*** Opening of Excerpted records ***

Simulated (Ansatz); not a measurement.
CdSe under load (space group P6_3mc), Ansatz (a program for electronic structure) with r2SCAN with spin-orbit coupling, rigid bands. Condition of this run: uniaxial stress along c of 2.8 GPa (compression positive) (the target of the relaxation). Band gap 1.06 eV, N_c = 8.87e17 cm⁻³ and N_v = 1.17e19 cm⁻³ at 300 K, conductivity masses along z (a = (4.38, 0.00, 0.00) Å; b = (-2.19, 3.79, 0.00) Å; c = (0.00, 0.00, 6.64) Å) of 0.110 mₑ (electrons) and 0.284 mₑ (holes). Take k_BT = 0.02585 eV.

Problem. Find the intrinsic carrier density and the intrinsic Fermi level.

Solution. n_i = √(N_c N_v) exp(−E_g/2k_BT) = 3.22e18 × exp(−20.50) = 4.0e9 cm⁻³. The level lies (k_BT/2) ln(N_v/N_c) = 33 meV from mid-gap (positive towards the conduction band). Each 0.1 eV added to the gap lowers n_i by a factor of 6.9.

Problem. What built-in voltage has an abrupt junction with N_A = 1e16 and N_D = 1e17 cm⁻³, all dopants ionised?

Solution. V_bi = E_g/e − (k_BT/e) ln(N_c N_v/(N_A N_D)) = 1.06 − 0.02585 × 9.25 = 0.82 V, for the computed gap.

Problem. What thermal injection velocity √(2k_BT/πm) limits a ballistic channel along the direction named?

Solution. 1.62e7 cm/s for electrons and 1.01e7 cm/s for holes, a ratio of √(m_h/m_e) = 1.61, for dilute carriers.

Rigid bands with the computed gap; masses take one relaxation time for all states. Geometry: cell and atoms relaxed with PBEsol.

*** Close of Excerpted records ***

Work order ::
Only the lines from the beginning of the data above through the line containing "Solution. 1.62e7 cm/s" should be repeated, exactly as they appear.

Worked solution ::
Simulated (Ansatz); not a measurement.
CdSe under load (space group P6_3mc), Ansatz (a program for electronic structure) with r2SCAN with spin-orbit coupling, rigid bands. Condition of this run: uniaxial stress along c of 2.8 GPa (compression positive) (the target of the relaxation). Band gap 1.06 eV, N_c = 8.87e17 cm⁻³ and N_v = 1.17e19 cm⁻³ at 300 K, conductivity masses along z (a = (4.38, 0.00, 0.00) Å; b = (-2.19, 3.79, 0.00) Å; c = (0.00, 0.00, 6.64) Å) of 0.110 mₑ (electrons) and 0.284 mₑ (holes). Take k_BT = 0.02585 eV.

Problem. Find the intrinsic carrier density and the intrinsic Fermi level.

Solution. n_i = √(N_c N_v) exp(−E_g/2k_BT) = 3.22e18 × exp(−20.50) = 4.0e9 cm⁻³. The level lies (k_BT/2) ln(N_v/N_c) = 33 meV from mid-gap (positive towards the conduction band). Each 0.1 eV added to the gap lowers n_i by a factor of 6.9.

Problem. What built-in voltage has an abrupt junction with N_A = 1e16 and N_D = 1e17 cm⁻³, all dopants ionised?

Solution. V_bi = E_g/e − (k_BT/e) ln(N_c N_v/(N_A N_D)) = 1.06 − 0.02585 × 9.25 = 0.82 V, for the computed gap.

Problem. What thermal injection velocity √(2k_BT/πm) limits a ballistic channel along the direction named?

Solution. 1.62e7 cm/s for electrons and 1.01e7 cm/s for holes, a ratio of √(m_h/m_e) = 1.61, for dilute carriers.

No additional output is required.